• [Required action]: All records that follow are to be output exactly.

*** Data provided ***
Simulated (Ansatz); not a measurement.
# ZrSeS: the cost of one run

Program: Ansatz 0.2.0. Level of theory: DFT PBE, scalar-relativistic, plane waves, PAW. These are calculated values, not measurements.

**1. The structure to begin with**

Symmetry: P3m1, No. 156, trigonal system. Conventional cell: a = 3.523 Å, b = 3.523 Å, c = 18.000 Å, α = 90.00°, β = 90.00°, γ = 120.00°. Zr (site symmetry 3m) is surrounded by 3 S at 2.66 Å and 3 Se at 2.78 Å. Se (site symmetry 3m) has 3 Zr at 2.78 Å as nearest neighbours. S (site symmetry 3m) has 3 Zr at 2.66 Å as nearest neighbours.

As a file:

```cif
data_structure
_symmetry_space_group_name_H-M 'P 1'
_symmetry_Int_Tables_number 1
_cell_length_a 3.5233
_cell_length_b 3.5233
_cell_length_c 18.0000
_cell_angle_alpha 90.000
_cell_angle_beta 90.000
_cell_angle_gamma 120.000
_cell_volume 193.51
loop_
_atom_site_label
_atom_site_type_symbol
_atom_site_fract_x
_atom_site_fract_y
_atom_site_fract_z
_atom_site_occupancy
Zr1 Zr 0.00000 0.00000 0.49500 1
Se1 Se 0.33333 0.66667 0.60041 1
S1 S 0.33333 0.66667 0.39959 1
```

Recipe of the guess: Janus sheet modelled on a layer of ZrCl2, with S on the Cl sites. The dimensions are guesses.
*** End of Data provided ***

• [Exercise response]:
Simulated (Ansatz); not a measurement.
# ZrSeS: the cost of one run

Program: Ansatz 0.2.0. Level of theory: DFT PBE, scalar-relativistic, plane waves, PAW. These are calculated values, not measurements.

**1. The structure to begin with**

Symmetry: P3m1, No. 156, trigonal system. Conventional cell: a = 3.523 Å, b = 3.523 Å, c = 18.000 Å, α = 90.00°, β = 90.00°, γ = 120.00°. Zr (site symmetry 3m) is surrounded by 3 S at 2.66 Å and 3 Se at 2.78 Å. Se (site symmetry 3m) has 3 Zr at 2.78 Å as nearest neighbours. S (site symmetry 3m) has 3 Zr at 2.66 Å as nearest neighbours.

As a file:

```cif
data_structure
_symmetry_space_group_name_H-M 'P 1'
_symmetry_Int_Tables_number 1
_cell_length_a 3.5233
_cell_length_b 3.5233
_cell_length_c 18.0000
_cell_angle_alpha 90.000
_cell_angle_beta 90.000
_cell_angle_gamma 120.000
_cell_volume 193.51
loop_
_atom_site_label
_atom_site_type_symbol
_atom_site_fract_x
_atom_site_fract_y
_atom_site_fract_z
_atom_site_occupancy
Zr1 Zr 0.00000 0.00000 0.49500 1
Se1 Se 0.33333 0.66667 0.60041 1
S1 S 0.33333 0.66667 0.39959 1
```

Recipe of the guess: Janus sheet modelled on a layer of ZrCl2, with S on the Cl sites. The dimensions are guesses.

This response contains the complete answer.